> Data extract
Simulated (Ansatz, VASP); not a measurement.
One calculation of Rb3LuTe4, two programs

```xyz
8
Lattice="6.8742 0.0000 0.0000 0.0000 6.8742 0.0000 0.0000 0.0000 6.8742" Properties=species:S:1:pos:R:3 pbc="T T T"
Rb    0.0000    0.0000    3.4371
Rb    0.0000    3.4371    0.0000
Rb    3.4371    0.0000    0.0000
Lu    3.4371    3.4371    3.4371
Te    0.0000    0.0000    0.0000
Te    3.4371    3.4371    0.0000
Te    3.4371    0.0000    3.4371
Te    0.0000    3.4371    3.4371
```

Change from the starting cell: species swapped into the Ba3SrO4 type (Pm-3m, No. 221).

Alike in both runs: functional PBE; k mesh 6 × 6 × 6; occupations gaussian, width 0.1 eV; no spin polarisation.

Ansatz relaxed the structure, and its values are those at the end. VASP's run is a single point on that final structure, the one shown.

> Work task
Transcribe all the entries exactly, as they stand.

> Written response
Simulated (Ansatz, VASP); not a measurement.
One calculation of Rb3LuTe4, two programs

```xyz
8
Lattice="6.8742 0.0000 0.0000 0.0000 6.8742 0.0000 0.0000 0.0000 6.8742" Properties=species:S:1:pos:R:3 pbc="T T T"
Rb    0.0000    0.0000    3.4371
Rb    0.0000    3.4371    0.0000
Rb    3.4371    0.0000    0.0000
Lu    3.4371    3.4371    3.4371
Te    0.0000    0.0000    0.0000
Te    3.4371    3.4371    0.0000
Te    3.4371    0.0000    3.4371
Te    0.0000    3.4371    3.4371
```

Change from the starting cell: species swapped into the Ba3SrO4 type (Pm-3m, No. 221).

Alike in both runs: functional PBE; k mesh 6 × 6 × 6; occupations gaussian, width 0.1 eV; no spin polarisation.

Ansatz relaxed the structure, and its values are those at the end. VASP's run is a single point on that final structure, the one shown.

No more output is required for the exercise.